→ **Information provided**:
=-=-=

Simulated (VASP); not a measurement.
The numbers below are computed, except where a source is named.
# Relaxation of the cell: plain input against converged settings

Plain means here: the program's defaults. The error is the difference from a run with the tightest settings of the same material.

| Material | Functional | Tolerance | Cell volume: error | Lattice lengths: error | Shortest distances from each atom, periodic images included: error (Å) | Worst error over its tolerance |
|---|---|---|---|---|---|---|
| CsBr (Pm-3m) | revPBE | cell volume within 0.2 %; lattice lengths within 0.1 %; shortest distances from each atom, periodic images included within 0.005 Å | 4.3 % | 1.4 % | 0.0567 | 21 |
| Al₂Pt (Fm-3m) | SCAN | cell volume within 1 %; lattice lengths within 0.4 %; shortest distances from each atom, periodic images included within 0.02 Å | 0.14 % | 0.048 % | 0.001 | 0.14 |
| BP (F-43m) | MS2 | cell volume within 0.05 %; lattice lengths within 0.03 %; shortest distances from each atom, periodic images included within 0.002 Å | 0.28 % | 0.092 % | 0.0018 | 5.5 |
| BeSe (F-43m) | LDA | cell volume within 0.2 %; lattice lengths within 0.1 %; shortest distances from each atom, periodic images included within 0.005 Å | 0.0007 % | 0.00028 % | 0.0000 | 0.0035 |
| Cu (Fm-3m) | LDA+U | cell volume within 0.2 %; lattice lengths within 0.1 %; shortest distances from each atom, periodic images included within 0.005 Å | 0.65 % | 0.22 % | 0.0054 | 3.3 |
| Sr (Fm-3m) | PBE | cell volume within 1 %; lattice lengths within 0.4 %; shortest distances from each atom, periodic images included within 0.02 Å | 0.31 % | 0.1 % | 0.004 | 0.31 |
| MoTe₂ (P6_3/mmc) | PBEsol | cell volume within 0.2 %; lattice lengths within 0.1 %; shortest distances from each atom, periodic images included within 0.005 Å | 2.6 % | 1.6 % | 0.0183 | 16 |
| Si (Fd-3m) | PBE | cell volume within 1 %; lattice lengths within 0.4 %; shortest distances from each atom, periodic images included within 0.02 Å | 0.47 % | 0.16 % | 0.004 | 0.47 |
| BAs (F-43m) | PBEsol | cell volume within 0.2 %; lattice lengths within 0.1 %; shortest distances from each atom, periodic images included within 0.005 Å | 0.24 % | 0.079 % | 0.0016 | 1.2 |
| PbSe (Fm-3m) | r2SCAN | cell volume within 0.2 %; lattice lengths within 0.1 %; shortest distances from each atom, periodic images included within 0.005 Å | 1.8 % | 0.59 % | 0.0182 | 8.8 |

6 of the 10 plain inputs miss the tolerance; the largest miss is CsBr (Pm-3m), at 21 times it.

=-=-=

→ **Assigned task**: Output all lines from the beginning of the data up to the line holding "0.004 | 0.31 |", that line included, exactly as written.

→ **Written response**:
Simulated (VASP); not a measurement.
The numbers below are computed, except where a source is named.
# Relaxation of the cell: plain input against converged settings

Plain means here: the program's defaults. The error is the difference from a run with the tightest settings of the same material.

| Material | Functional | Tolerance | Cell volume: error | Lattice lengths: error | Shortest distances from each atom, periodic images included: error (Å) | Worst error over its tolerance |
|---|---|---|---|---|---|---|
| CsBr (Pm-3m) | revPBE | cell volume within 0.2 %; lattice lengths within 0.1 %; shortest distances from each atom, periodic images included within 0.005 Å | 4.3 % | 1.4 % | 0.0567 | 21 |
| Al₂Pt (Fm-3m) | SCAN | cell volume within 1 %; lattice lengths within 0.4 %; shortest distances from each atom, periodic images included within 0.02 Å | 0.14 % | 0.048 % | 0.001 | 0.14 |
| BP (F-43m) | MS2 | cell volume within 0.05 %; lattice lengths within 0.03 %; shortest distances from each atom, periodic images included within 0.002 Å | 0.28 % | 0.092 % | 0.0018 | 5.5 |
| BeSe (F-43m) | LDA | cell volume within 0.2 %; lattice lengths within 0.1 %; shortest distances from each atom, periodic images included within 0.005 Å | 0.0007 % | 0.00028 % | 0.0000 | 0.0035 |
| Cu (Fm-3m) | LDA+U | cell volume within 0.2 %; lattice lengths within 0.1 %; shortest distances from each atom, periodic images included within 0.005 Å | 0.65 % | 0.22 % | 0.0054 | 3.3 |
| Sr (Fm-3m) | PBE | cell volume within 1 %; lattice lengths within 0.4 %; shortest distances from each atom, periodic images included within 0.02 Å | 0.31 % | 0.1 % | 0.004 | 0.31 |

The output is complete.